*** Opening of Data records ***

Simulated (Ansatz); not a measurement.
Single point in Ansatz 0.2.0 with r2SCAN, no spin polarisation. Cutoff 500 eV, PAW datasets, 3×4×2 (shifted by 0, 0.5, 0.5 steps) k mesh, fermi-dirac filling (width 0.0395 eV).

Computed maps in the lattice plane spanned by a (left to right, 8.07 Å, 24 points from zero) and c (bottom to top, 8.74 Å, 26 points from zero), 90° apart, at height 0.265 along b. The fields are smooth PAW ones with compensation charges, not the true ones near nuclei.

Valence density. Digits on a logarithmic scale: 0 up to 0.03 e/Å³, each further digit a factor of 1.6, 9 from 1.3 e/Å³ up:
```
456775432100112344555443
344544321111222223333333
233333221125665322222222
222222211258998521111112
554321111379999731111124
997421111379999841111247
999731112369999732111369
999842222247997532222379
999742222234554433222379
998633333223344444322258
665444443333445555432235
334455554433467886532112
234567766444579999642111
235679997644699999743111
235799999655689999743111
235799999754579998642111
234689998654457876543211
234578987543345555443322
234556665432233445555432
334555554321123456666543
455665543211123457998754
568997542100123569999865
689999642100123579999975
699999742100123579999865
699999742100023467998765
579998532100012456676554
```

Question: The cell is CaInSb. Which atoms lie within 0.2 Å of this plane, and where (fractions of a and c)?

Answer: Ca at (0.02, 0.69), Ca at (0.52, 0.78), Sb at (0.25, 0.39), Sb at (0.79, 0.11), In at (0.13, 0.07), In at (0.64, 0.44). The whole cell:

*** Close of Data records ***

## Assignment:
Every line from the first through the one containing "Question: The cell" in the listing above must be given again exactly, with nothing else alongside.

## Reply:
Simulated (Ansatz); not a measurement.
Single point in Ansatz 0.2.0 with r2SCAN, no spin polarisation. Cutoff 500 eV, PAW datasets, 3×4×2 (shifted by 0, 0.5, 0.5 steps) k mesh, fermi-dirac filling (width 0.0395 eV).

Computed maps in the lattice plane spanned by a (left to right, 8.07 Å, 24 points from zero) and c (bottom to top, 8.74 Å, 26 points from zero), 90° apart, at height 0.265 along b. The fields are smooth PAW ones with compensation charges, not the true ones near nuclei.

Valence density. Digits on a logarithmic scale: 0 up to 0.03 e/Å³, each further digit a factor of 1.6, 9 from 1.3 e/Å³ up:
```
456775432100112344555443
344544321111222223333333
233333221125665322222222
222222211258998521111112
554321111379999731111124
997421111379999841111247
999731112369999732111369
999842222247997532222379
999742222234554433222379
998633333223344444322258
665444443333445555432235
334455554433467886532112
234567766444579999642111
235679997644699999743111
235799999655689999743111
235799999754579998642111
234689998654457876543211
234578987543345555443322
234556665432233445555432
334555554321123456666543
455665543211123457998754
568997542100123569999865
689999642100123579999975
699999742100123579999865
699999742100023467998765
579998532100012456676554
```

Question: The cell is CaInSb. Which atoms lie within 0.2 Å of this plane, and where (fractions of a and c)?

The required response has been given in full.